ACTIVITY | Starting at the first line of the listing below and ending at the line with "8.39 | 0.163 | 0.0004 |", copy each line exactly.

::::::::::

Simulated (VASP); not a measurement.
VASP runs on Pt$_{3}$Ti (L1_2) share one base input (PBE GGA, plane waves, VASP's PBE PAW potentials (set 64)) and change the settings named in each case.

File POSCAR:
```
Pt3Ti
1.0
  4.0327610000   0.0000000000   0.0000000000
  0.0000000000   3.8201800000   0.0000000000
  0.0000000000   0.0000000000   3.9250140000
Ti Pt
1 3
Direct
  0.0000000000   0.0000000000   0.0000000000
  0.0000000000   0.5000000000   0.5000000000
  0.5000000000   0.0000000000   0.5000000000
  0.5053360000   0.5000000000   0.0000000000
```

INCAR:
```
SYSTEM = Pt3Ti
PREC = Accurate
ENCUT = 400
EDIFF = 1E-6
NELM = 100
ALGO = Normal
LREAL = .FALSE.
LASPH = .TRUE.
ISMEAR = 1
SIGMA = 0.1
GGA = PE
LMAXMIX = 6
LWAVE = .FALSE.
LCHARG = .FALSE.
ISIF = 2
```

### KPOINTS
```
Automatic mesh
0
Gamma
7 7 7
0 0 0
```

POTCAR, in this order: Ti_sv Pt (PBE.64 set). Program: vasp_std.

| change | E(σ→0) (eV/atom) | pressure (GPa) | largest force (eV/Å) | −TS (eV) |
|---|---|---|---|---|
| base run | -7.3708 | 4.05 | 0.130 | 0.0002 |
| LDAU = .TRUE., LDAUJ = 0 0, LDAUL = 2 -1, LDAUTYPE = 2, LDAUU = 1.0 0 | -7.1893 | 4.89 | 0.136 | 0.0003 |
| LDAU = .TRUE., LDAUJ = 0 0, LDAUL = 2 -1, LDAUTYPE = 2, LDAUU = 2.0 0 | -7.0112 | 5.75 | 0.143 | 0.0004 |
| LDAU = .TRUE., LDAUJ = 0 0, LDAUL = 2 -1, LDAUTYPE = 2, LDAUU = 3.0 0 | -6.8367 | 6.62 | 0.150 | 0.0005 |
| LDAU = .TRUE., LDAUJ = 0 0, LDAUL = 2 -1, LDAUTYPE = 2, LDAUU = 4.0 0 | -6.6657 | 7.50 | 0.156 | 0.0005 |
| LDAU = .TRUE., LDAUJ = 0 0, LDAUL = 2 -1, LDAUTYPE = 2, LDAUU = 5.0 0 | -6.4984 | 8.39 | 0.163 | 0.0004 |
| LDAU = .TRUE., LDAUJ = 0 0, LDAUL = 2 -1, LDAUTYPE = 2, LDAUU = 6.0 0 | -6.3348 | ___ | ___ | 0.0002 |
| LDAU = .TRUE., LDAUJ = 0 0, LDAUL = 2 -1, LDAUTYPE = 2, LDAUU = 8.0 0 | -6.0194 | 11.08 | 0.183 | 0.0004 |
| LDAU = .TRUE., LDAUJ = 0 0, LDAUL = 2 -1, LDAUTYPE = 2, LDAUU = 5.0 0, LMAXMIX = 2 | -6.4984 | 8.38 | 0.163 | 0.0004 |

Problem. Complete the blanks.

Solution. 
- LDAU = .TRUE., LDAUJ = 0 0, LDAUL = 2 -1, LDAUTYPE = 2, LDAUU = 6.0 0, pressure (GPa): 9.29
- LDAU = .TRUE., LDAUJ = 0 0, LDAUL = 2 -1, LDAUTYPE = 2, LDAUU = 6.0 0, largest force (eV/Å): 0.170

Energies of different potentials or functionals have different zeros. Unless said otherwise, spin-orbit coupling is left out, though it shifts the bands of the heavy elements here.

::::::::::

EXERCISE RESULT |
Simulated (VASP); not a measurement.
VASP runs on Pt$_{3}$Ti (L1_2) share one base input (PBE GGA, plane waves, VASP's PBE PAW potentials (set 64)) and change the settings named in each case.

File POSCAR:
```
Pt3Ti
1.0
  4.0327610000   0.0000000000   0.0000000000
  0.0000000000   3.8201800000   0.0000000000
  0.0000000000   0.0000000000   3.9250140000
Ti Pt
1 3
Direct
  0.0000000000   0.0000000000   0.0000000000
  0.0000000000   0.5000000000   0.5000000000
  0.5000000000   0.0000000000   0.5000000000
  0.5053360000   0.5000000000   0.0000000000
```

INCAR:
```
SYSTEM = Pt3Ti
PREC = Accurate
ENCUT = 400
EDIFF = 1E-6
NELM = 100
ALGO = Normal
LREAL = .FALSE.
LASPH = .TRUE.
ISMEAR = 1
SIGMA = 0.1
GGA = PE
LMAXMIX = 6
LWAVE = .FALSE.
LCHARG = .FALSE.
ISIF = 2
```

### KPOINTS
```
Automatic mesh
0
Gamma
7 7 7
0 0 0
```

POTCAR, in this order: Ti_sv Pt (PBE.64 set). Program: vasp_std.

| change | E(σ→0) (eV/atom) | pressure (GPa) | largest force (eV/Å) | −TS (eV) |
|---|---|---|---|---|
| base run | -7.3708 | 4.05 | 0.130 | 0.0002 |
| LDAU = .TRUE., LDAUJ = 0 0, LDAUL = 2 -1, LDAUTYPE = 2, LDAUU = 1.0 0 | -7.1893 | 4.89 | 0.136 | 0.0003 |
| LDAU = .TRUE., LDAUJ = 0 0, LDAUL = 2 -1, LDAUTYPE = 2, LDAUU = 2.0 0 | -7.0112 | 5.75 | 0.143 | 0.0004 |
| LDAU = .TRUE., LDAUJ = 0 0, LDAUL = 2 -1, LDAUTYPE = 2, LDAUU = 3.0 0 | -6.8367 | 6.62 | 0.150 | 0.0005 |
| LDAU = .TRUE., LDAUJ = 0 0, LDAUL = 2 -1, LDAUTYPE = 2, LDAUU = 4.0 0 | -6.6657 | 7.50 | 0.156 | 0.0005 |
| LDAU = .TRUE., LDAUJ = 0 0, LDAUL = 2 -1, LDAUTYPE = 2, LDAUU = 5.0 0 | -6.4984 | 8.39 | 0.163 | 0.0004 |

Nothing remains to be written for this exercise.